• **GIVEN INFORMATION**:
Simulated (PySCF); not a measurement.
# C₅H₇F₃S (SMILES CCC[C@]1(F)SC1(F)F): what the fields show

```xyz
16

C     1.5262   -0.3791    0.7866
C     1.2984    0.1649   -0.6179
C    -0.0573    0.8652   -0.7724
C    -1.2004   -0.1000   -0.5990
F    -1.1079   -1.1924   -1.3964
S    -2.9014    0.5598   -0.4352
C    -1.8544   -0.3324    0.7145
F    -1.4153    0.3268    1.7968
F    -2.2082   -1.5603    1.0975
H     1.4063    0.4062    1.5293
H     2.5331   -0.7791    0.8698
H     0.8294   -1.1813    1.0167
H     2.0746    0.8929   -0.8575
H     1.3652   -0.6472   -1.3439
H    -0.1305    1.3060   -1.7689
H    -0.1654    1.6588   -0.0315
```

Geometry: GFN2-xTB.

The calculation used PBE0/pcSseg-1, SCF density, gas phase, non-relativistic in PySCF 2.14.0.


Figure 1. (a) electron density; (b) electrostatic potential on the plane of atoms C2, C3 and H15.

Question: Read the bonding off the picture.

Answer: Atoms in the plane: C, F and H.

• **WORK TASK**:
Look above for the line containing "Geometry: GFN2-xTB." and the line containing "Question: Read the bonding off the picture.". Transcribe both, with the lines between them, exactly.

• **YOUR SOLUTION**:
Geometry: GFN2-xTB.

The calculation used PBE0/pcSseg-1, SCF density, gas phase, non-relativistic in PySCF 2.14.0.


Figure 1. (a) electron density; (b) electrostatic potential on the plane of atoms C2, C3 and H15.

Question: Read the bonding off the picture.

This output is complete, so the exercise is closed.